Supplied records:
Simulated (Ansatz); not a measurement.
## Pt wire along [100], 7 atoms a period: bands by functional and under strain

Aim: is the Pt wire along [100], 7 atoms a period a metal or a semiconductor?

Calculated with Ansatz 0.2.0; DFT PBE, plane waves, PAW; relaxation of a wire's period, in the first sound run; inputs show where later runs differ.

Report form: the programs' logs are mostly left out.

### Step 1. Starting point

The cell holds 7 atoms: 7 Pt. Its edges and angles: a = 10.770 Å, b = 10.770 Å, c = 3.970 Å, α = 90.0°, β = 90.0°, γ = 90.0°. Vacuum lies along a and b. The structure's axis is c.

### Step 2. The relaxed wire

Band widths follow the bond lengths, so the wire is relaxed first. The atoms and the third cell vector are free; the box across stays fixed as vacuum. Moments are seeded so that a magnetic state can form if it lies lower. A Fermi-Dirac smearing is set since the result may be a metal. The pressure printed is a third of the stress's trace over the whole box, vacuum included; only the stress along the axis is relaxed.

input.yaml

Requirement:
Word for word, reproduce the listing from its first line through the line that has "Band widths follow" in it, and go no further.

Exercise answer:
Simulated (Ansatz); not a measurement.
## Pt wire along [100], 7 atoms a period: bands by functional and under strain

Aim: is the Pt wire along [100], 7 atoms a period a metal or a semiconductor?

Calculated with Ansatz 0.2.0; DFT PBE, plane waves, PAW; relaxation of a wire's period, in the first sound run; inputs show where later runs differ.

Report form: the programs' logs are mostly left out.

### Step 1. Starting point

The cell holds 7 atoms: 7 Pt. Its edges and angles: a = 10.770 Å, b = 10.770 Å, c = 3.970 Å, α = 90.0°, β = 90.0°, γ = 90.0°. Vacuum lies along a and b. The structure's axis is c.

### Step 2. The relaxed wire

Band widths follow the bond lengths, so the wire is relaxed first. The atoms and the third cell vector are free; the box across stays fixed as vacuum. Moments are seeded so that a magnetic state can form if it lies lower. A Fermi-Dirac smearing is set since the result may be a metal. The pressure printed is a third of the stress's trace over the whole box, vacuum included; only the stress along the axis is relaxed.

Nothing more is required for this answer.